◆ Data excerpts:
★ ★ ★ ★
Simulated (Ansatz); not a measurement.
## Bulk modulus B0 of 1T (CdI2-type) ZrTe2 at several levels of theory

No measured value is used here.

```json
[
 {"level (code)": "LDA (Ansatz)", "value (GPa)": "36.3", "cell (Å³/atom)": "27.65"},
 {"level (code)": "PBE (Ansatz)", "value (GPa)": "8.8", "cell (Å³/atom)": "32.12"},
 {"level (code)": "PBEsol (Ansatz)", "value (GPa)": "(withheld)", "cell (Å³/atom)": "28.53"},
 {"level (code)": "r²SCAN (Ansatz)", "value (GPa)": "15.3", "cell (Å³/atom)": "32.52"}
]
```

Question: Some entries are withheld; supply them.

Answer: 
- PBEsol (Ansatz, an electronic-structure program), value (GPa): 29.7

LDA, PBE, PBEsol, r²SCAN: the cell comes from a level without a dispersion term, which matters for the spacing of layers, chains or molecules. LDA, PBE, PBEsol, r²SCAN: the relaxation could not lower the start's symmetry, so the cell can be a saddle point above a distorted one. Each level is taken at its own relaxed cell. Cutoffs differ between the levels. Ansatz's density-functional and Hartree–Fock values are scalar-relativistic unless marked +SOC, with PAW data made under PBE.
★ ★ ★ ★

◆ Activity:
In the answer, the listing above should be restated word for word.

◆ Written reply:
Simulated (Ansatz); not a measurement.
## Bulk modulus B0 of 1T (CdI2-type) ZrTe2 at several levels of theory

No measured value is used here.

```json
[
 {"level (code)": "LDA (Ansatz)", "value (GPa)": "36.3", "cell (Å³/atom)": "27.65"},
 {"level (code)": "PBE (Ansatz)", "value (GPa)": "8.8", "cell (Å³/atom)": "32.12"},
 {"level (code)": "PBEsol (Ansatz)", "value (GPa)": "(withheld)", "cell (Å³/atom)": "28.53"},
 {"level (code)": "r²SCAN (Ansatz)", "value (GPa)": "15.3", "cell (Å³/atom)": "32.52"}
]
```

Question: Some entries are withheld; supply them.

Answer: 
- PBEsol (Ansatz, an electronic-structure program), value (GPa): 29.7

LDA, PBE, PBEsol, r²SCAN: the cell comes from a level without a dispersion term, which matters for the spacing of layers, chains or molecules. LDA, PBE, PBEsol, r²SCAN: the relaxation could not lower the start's symmetry, so the cell can be a saddle point above a distorted one. Each level is taken at its own relaxed cell. Cutoffs differ between the levels. Ansatz's density-functional and Hartree–Fock values are scalar-relativistic unless marked +SOC, with PAW data made under PBE.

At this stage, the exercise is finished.